═════ LISTED ENTRIES

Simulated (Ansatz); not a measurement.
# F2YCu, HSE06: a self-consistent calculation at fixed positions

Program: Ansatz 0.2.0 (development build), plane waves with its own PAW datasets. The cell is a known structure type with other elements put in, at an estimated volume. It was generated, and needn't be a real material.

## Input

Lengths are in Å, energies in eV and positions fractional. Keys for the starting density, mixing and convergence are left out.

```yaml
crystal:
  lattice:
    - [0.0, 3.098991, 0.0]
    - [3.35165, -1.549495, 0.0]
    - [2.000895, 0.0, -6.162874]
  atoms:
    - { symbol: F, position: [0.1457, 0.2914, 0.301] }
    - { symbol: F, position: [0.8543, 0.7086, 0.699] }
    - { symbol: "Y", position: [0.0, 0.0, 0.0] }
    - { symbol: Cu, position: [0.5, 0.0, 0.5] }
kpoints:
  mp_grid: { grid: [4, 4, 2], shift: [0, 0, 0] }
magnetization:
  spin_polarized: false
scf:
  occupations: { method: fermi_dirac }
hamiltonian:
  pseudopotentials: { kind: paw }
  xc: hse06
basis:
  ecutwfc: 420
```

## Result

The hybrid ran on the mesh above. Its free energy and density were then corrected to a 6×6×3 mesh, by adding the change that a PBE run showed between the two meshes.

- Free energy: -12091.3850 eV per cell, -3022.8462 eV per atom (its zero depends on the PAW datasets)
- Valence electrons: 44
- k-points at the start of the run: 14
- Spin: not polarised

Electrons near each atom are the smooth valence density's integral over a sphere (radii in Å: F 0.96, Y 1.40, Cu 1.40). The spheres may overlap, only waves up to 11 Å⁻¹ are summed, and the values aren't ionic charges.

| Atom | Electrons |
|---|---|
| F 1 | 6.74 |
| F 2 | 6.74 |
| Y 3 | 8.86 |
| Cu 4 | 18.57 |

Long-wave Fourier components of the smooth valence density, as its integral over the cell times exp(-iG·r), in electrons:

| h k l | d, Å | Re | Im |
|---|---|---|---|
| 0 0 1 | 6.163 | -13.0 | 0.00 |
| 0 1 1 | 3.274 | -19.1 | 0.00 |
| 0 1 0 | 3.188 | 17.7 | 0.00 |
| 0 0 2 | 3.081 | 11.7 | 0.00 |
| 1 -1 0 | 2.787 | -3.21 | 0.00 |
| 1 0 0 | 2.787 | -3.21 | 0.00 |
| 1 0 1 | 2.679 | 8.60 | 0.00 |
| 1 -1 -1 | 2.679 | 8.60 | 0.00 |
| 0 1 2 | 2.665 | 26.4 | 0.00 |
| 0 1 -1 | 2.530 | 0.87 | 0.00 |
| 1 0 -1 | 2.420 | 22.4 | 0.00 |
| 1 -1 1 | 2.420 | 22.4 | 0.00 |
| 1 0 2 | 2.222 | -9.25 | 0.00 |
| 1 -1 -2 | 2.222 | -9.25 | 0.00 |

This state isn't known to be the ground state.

══════════

When you reach the line holding "4 | 18.57 |" in the records above, begin reproducing exactly, stop after the line holding "-2 | 2.222 | -9.25 | 0.00 |", and output nothing else.

| Cu 4 | 18.57 |

Long-wave Fourier components of the smooth valence density, as its integral over the cell times exp(-iG·r), in electrons:

| h k l | d, Å | Re | Im |
|---|---|---|---|
| 0 0 1 | 6.163 | -13.0 | 0.00 |
| 0 1 1 | 3.274 | -19.1 | 0.00 |
| 0 1 0 | 3.188 | 17.7 | 0.00 |
| 0 0 2 | 3.081 | 11.7 | 0.00 |
| 1 -1 0 | 2.787 | -3.21 | 0.00 |
| 1 0 0 | 2.787 | -3.21 | 0.00 |
| 1 0 1 | 2.679 | 8.60 | 0.00 |
| 1 -1 -1 | 2.679 | 8.60 | 0.00 |
| 0 1 2 | 2.665 | 26.4 | 0.00 |
| 0 1 -1 | 2.530 | 0.87 | 0.00 |
| 1 0 -1 | 2.420 | 22.4 | 0.00 |
| 1 -1 1 | 2.420 | 22.4 | 0.00 |
| 1 0 2 | 2.222 | -9.25 | 0.00 |
| 1 -1 -2 | 2.222 | -9.25 | 0.00 |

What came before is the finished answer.